Given records —
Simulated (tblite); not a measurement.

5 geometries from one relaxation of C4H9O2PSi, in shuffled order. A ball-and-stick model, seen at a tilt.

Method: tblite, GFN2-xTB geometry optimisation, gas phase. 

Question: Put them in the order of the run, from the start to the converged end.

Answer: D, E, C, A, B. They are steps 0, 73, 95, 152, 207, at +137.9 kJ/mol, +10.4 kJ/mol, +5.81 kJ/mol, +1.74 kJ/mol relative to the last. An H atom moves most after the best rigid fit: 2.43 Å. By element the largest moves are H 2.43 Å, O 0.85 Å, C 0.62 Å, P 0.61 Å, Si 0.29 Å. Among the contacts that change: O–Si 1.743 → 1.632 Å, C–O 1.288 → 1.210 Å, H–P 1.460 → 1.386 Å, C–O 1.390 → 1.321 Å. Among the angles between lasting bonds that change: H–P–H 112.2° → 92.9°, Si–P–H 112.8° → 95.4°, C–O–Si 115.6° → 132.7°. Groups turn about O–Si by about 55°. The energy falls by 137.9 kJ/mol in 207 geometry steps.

Work task — Exactly as they appear, copy the lines of the listing above from the first through the one that contains "Question: Put them", and nothing more.

Solution —
Simulated (tblite); not a measurement.

5 geometries from one relaxation of C4H9O2PSi, in shuffled order. A ball-and-stick model, seen at a tilt.

Method: tblite, GFN2-xTB geometry optimisation, gas phase. 

Question: Put them in the order of the run, from the start to the converged end.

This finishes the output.